* WORK REQUEST:
Line by line, retype the material below exactly, from its first line up to and including the one holding "Aim: the energy".

* DATA SHOWN:
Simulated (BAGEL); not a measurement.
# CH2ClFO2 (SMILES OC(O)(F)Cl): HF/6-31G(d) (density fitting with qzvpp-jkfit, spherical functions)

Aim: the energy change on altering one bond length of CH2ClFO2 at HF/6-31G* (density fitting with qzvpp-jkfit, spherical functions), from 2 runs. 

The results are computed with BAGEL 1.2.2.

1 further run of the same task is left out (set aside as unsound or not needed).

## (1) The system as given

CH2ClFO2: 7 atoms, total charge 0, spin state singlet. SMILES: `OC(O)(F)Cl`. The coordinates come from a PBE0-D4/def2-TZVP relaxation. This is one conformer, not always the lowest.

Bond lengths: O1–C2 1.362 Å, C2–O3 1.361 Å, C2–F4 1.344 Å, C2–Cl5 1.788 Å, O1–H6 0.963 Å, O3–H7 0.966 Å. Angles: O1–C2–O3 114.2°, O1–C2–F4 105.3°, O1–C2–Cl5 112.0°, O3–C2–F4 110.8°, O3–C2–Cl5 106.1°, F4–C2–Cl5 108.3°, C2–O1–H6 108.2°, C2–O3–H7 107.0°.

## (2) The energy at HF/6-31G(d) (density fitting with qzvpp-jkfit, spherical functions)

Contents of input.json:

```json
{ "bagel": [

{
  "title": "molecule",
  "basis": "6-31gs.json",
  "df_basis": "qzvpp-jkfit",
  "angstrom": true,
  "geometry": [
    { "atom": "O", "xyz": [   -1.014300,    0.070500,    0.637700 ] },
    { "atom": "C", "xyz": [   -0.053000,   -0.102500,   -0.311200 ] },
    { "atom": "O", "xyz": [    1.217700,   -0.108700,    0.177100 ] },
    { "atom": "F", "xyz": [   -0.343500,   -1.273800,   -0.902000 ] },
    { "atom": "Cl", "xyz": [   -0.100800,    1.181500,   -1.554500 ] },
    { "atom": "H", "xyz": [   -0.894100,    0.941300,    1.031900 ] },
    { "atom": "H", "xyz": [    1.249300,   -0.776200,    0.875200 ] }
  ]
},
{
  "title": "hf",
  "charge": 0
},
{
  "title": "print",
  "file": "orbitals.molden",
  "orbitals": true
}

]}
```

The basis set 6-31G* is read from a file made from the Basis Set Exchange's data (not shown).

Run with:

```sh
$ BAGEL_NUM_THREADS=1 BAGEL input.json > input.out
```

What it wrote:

* PROBLEM SOLUTION:
Simulated (BAGEL); not a measurement.
# CH2ClFO2 (SMILES OC(O)(F)Cl): HF/6-31G(d) (density fitting with qzvpp-jkfit, spherical functions)

Aim: the energy change on altering one bond length of CH2ClFO2 at HF/6-31G* (density fitting with qzvpp-jkfit, spherical functions), from 2 runs. 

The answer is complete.